Data excerpts.
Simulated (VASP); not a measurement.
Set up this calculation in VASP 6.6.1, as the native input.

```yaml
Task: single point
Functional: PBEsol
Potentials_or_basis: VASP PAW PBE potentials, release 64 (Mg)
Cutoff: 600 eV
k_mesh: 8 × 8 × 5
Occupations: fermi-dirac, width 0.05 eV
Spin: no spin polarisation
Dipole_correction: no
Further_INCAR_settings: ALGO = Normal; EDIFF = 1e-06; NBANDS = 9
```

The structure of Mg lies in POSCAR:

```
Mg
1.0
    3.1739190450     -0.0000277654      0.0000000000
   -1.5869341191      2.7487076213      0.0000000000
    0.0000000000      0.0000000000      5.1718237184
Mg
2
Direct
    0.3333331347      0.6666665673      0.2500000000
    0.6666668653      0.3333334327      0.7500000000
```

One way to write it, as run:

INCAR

Task item.
From the first line of the listing above through the line that contains "One way to write", retype every line exactly, and write nothing else.

Expected answer.
Simulated (VASP); not a measurement.
Set up this calculation in VASP 6.6.1, as the native input.

```yaml
Task: single point
Functional: PBEsol
Potentials_or_basis: VASP PAW PBE potentials, release 64 (Mg)
Cutoff: 600 eV
k_mesh: 8 × 8 × 5
Occupations: fermi-dirac, width 0.05 eV
Spin: no spin polarisation
Dipole_correction: no
Further_INCAR_settings: ALGO = Normal; EDIFF = 1e-06; NBANDS = 9
```

The structure of Mg lies in POSCAR:

```
Mg
1.0
    3.1739190450     -0.0000277654      0.0000000000
   -1.5869341191      2.7487076213      0.0000000000
    0.0000000000      0.0000000000      5.1718237184
Mg
2
Direct
    0.3333331347      0.6666665673      0.2500000000
    0.6666668653      0.3333334327      0.7500000000
```

One way to write it, as run:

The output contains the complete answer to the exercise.